Begin at the first line below and copy each line exactly, ending with the line where "Calculated order at" appears.

# [Supplied entries]
-.-.-

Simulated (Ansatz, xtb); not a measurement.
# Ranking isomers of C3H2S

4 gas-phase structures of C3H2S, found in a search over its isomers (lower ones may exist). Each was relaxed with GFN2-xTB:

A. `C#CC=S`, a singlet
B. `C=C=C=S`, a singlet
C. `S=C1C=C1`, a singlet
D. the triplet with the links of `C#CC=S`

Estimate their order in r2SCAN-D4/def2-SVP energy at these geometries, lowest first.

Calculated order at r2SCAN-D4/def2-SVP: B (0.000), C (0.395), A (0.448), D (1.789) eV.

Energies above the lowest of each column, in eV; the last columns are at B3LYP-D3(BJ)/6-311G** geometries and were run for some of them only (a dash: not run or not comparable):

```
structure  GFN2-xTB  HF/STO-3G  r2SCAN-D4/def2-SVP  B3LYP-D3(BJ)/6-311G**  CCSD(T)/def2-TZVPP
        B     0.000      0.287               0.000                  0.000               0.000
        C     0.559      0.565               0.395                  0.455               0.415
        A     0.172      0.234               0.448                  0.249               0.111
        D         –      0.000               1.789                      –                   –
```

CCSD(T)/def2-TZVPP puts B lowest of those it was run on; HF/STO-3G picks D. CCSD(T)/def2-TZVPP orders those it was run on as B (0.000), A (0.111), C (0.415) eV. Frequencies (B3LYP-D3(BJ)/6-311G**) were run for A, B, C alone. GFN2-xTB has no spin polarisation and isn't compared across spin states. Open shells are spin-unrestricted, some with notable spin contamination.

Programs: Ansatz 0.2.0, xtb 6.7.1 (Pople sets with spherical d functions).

-.-.-

# [Solution]
Simulated (Ansatz, xtb); not a measurement.
# Ranking isomers of C3H2S

4 gas-phase structures of C3H2S, found in a search over its isomers (lower ones may exist). Each was relaxed with GFN2-xTB:

A. `C#CC=S`, a singlet
B. `C=C=C=S`, a singlet
C. `S=C1C=C1`, a singlet
D. the triplet with the links of `C#CC=S`

Estimate their order in r2SCAN-D4/def2-SVP energy at these geometries, lowest first.

Calculated order at r2SCAN-D4/def2-SVP: B (0.000), C (0.395), A (0.448), D (1.789) eV.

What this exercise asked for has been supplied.